Supplied records below:
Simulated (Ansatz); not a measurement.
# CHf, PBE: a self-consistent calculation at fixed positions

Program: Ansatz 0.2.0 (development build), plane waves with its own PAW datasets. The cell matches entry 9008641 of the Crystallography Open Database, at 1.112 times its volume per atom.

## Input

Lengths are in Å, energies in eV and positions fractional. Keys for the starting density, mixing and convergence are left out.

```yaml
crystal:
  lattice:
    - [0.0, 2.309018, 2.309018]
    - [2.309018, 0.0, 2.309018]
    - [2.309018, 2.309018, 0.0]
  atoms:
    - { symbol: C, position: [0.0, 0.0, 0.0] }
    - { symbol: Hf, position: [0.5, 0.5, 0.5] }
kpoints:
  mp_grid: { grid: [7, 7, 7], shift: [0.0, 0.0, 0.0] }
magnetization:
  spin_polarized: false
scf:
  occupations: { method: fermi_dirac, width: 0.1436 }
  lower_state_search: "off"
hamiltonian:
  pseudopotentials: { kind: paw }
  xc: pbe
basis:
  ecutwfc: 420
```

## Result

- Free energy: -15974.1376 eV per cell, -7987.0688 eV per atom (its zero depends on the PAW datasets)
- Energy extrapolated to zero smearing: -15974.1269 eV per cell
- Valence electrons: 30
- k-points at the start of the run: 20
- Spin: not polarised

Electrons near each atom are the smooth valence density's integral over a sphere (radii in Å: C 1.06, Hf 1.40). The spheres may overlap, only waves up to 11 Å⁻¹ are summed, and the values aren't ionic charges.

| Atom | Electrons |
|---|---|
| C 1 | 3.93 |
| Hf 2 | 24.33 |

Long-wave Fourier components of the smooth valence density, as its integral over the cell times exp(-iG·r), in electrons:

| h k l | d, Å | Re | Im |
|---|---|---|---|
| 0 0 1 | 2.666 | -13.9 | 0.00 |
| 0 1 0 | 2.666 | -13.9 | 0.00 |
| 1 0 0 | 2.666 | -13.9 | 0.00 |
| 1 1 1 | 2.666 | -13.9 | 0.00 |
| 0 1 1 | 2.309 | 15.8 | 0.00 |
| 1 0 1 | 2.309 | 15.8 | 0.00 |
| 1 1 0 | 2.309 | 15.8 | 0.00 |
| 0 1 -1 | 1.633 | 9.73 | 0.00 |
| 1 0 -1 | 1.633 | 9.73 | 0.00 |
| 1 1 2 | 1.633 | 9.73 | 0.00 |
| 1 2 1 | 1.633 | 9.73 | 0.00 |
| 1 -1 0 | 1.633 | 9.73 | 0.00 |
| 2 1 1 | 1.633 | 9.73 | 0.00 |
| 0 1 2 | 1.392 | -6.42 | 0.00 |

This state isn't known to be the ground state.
End of Supplied records.

■ Requirement
With the line holding "2 | 24.33 |" as the first and the line holding "-6.42 | 0.00 |" as the last, set down that range of the entries above exactly, and nothing else.

■ Written solution
| Hf 2 | 24.33 |

Long-wave Fourier components of the smooth valence density, as its integral over the cell times exp(-iG·r), in electrons:

| h k l | d, Å | Re | Im |
|---|---|---|---|
| 0 0 1 | 2.666 | -13.9 | 0.00 |
| 0 1 0 | 2.666 | -13.9 | 0.00 |
| 1 0 0 | 2.666 | -13.9 | 0.00 |
| 1 1 1 | 2.666 | -13.9 | 0.00 |
| 0 1 1 | 2.309 | 15.8 | 0.00 |
| 1 0 1 | 2.309 | 15.8 | 0.00 |
| 1 1 0 | 2.309 | 15.8 | 0.00 |
| 0 1 -1 | 1.633 | 9.73 | 0.00 |
| 1 0 -1 | 1.633 | 9.73 | 0.00 |
| 1 1 2 | 1.633 | 9.73 | 0.00 |
| 1 2 1 | 1.633 | 9.73 | 0.00 |
| 1 -1 0 | 1.633 | 9.73 | 0.00 |
| 2 1 1 | 1.633 | 9.73 | 0.00 |
| 0 1 2 | 1.392 | -6.42 | 0.00 |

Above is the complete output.